REQUIREMENT:
Output the listing exactly, leaving out no line.

DATA FOR REVIEW:
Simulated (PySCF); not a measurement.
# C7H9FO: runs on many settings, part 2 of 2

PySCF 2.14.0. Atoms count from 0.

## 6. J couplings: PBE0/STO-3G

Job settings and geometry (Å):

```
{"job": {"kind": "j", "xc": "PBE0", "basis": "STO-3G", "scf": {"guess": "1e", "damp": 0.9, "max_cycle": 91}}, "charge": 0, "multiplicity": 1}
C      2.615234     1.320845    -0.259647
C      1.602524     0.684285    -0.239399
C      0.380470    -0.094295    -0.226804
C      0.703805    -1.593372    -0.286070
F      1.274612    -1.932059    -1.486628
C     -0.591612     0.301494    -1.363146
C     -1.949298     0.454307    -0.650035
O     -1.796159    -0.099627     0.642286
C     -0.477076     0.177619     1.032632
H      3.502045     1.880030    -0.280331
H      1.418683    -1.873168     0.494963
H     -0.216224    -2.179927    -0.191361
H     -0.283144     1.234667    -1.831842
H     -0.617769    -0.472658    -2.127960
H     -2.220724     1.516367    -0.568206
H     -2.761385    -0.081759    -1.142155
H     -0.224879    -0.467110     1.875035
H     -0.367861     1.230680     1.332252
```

WRITTEN RESPONSE:
Simulated (PySCF); not a measurement.
# C7H9FO: runs on many settings, part 2 of 2

PySCF 2.14.0. Atoms count from 0.

## 6. J couplings: PBE0/STO-3G

Job settings and geometry (Å):

```
{"job": {"kind": "j", "xc": "PBE0", "basis": "STO-3G", "scf": {"guess": "1e", "damp": 0.9, "max_cycle": 91}}, "charge": 0, "multiplicity": 1}
C      2.615234     1.320845    -0.259647
C      1.602524     0.684285    -0.239399
C      0.380470    -0.094295    -0.226804
C      0.703805    -1.593372    -0.286070
F      1.274612    -1.932059    -1.486628
C     -0.591612     0.301494    -1.363146
C     -1.949298     0.454307    -0.650035
O     -1.796159    -0.099627     0.642286
C     -0.477076     0.177619     1.032632
H      3.502045     1.880030    -0.280331
H      1.418683    -1.873168     0.494963
H     -0.216224    -2.179927    -0.191361
H     -0.283144     1.234667    -1.831842
H     -0.617769    -0.472658    -2.127960
H     -2.220724     1.516367    -0.568206
H     -2.761385    -0.081759    -1.142155
H     -0.224879    -0.467110     1.875035
H     -0.367861     1.230680     1.332252
```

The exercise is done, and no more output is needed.